WORK REQUEST>
From the first line onward, reproduce the records exactly; the final line to include is the one holding "One change was".

DATA FOR REVIEW>
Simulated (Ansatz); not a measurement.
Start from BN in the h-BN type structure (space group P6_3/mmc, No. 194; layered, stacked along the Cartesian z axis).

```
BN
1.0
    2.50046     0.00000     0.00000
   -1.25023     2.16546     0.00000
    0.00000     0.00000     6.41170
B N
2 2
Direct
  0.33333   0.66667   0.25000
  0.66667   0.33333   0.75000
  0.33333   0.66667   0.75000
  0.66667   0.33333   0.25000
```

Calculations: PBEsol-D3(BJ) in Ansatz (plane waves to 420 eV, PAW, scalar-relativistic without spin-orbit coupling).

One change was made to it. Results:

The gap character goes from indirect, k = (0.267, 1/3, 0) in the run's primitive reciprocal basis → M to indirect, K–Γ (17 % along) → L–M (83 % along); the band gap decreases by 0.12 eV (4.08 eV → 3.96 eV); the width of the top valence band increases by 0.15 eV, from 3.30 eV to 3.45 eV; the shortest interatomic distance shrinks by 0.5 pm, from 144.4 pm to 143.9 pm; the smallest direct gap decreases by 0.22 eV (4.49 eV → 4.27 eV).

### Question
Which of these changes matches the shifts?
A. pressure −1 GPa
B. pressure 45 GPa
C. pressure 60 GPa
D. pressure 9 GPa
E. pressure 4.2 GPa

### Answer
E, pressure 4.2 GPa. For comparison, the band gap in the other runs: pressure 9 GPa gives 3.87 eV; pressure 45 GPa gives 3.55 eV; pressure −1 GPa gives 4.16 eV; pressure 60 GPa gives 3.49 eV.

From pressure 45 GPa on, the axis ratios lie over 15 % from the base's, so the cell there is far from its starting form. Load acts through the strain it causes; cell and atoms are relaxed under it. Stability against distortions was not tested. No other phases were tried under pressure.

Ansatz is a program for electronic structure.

EXERCISE RESPONSE>
Simulated (Ansatz); not a measurement.
Start from BN in the h-BN type structure (space group P6_3/mmc, No. 194; layered, stacked along the Cartesian z axis).

```
BN
1.0
    2.50046     0.00000     0.00000
   -1.25023     2.16546     0.00000
    0.00000     0.00000     6.41170
B N
2 2
Direct
  0.33333   0.66667   0.25000
  0.66667   0.33333   0.75000
  0.33333   0.66667   0.75000
  0.66667   0.33333   0.25000
```

Calculations: PBEsol-D3(BJ) in Ansatz (plane waves to 420 eV, PAW, scalar-relativistic without spin-orbit coupling).

One change was made to it. Results:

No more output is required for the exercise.